**Required action**
Nothing in the listing may change. Repeat all of it.

=======

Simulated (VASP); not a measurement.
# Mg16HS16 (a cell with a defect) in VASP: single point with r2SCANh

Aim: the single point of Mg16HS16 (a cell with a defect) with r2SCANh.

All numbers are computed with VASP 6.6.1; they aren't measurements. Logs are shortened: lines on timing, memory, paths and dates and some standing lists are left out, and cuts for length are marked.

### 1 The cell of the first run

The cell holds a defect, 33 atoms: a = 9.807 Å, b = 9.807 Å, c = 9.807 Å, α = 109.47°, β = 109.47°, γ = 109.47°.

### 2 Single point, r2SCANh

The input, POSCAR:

=======

**Expected answer**
Simulated (VASP); not a measurement.
# Mg16HS16 (a cell with a defect) in VASP: single point with r2SCANh

Aim: the single point of Mg16HS16 (a cell with a defect) with r2SCANh.

All numbers are computed with VASP 6.6.1; they aren't measurements. Logs are shortened: lines on timing, memory, paths and dates and some standing lists are left out, and cuts for length are marked.

### 1 The cell of the first run

The cell holds a defect, 33 atoms: a = 9.807 Å, b = 9.807 Å, c = 9.807 Å, α = 109.47°, β = 109.47°, γ = 109.47°.

### 2 Single point, r2SCANh

The input, POSCAR:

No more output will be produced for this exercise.